DATASET EXCERPTS:
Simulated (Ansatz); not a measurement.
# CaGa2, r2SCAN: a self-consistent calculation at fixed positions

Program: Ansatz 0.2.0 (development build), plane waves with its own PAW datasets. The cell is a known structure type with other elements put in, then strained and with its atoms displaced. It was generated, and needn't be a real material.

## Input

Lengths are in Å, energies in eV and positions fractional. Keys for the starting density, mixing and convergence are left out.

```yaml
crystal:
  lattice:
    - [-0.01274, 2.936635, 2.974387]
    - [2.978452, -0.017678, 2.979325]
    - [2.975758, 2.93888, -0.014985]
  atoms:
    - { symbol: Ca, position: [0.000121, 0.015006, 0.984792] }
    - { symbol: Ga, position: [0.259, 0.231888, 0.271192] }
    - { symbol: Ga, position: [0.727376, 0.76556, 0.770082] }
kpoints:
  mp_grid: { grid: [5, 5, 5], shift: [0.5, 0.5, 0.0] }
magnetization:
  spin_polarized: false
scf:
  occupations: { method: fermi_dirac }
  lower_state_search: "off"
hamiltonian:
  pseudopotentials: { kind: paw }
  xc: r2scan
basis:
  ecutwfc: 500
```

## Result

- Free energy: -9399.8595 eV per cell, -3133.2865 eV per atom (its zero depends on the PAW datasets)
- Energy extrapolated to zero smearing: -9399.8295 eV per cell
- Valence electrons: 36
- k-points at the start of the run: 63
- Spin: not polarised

WORK TASK:
Transcribe the lines above between the line holding "- Free energy: -9399.8595" and the line holding "- k-points at the start of the run: 63", inclusive, exactly as they stand and with nothing added.

YOUR SOLUTION:
- Free energy: -9399.8595 eV per cell, -3133.2865 eV per atom (its zero depends on the PAW datasets)
- Energy extrapolated to zero smearing: -9399.8295 eV per cell
- Valence electrons: 36
- k-points at the start of the run: 63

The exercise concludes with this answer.